### Requirement
Reproduce every line of the listing below exactly.

** Opening Supplied information block **
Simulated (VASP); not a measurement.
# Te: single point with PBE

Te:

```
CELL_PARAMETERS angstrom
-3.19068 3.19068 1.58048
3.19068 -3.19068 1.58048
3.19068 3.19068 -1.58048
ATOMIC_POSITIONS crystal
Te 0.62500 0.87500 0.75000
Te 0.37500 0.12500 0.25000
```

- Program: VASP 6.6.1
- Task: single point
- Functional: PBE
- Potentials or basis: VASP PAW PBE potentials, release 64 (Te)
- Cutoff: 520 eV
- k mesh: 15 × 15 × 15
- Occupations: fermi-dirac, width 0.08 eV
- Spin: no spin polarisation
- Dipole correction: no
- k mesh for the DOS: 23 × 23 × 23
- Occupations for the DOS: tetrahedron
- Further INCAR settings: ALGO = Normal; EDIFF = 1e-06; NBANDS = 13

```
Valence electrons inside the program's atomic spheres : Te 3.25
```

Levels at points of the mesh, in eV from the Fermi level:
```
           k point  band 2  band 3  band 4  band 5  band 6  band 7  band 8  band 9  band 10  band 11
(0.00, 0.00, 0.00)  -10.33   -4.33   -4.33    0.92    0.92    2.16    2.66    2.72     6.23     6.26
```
** Closing Supplied information block **

### Answer area
Simulated (VASP); not a measurement.
# Te: single point with PBE

Te:

```
CELL_PARAMETERS angstrom
-3.19068 3.19068 1.58048
3.19068 -3.19068 1.58048
3.19068 3.19068 -1.58048
ATOMIC_POSITIONS crystal
Te 0.62500 0.87500 0.75000
Te 0.37500 0.12500 0.25000
```

- Program: VASP 6.6.1
- Task: single point
- Functional: PBE
- Potentials or basis: VASP PAW PBE potentials, release 64 (Te)
- Cutoff: 520 eV
- k mesh: 15 × 15 × 15
- Occupations: fermi-dirac, width 0.08 eV
- Spin: no spin polarisation
- Dipole correction: no
- k mesh for the DOS: 23 × 23 × 23
- Occupations for the DOS: tetrahedron
- Further INCAR settings: ALGO = Normal; EDIFF = 1e-06; NBANDS = 13

```
Valence electrons inside the program's atomic spheres : Te 3.25
```

Levels at points of the mesh, in eV from the Fermi level:
```
           k point  band 2  band 3  band 4  band 5  band 6  band 7  band 8  band 9  band 10  band 11
(0.00, 0.00, 0.00)  -10.33   -4.33   -4.33    0.92    0.92    2.16    2.66    2.72     6.23     6.26
```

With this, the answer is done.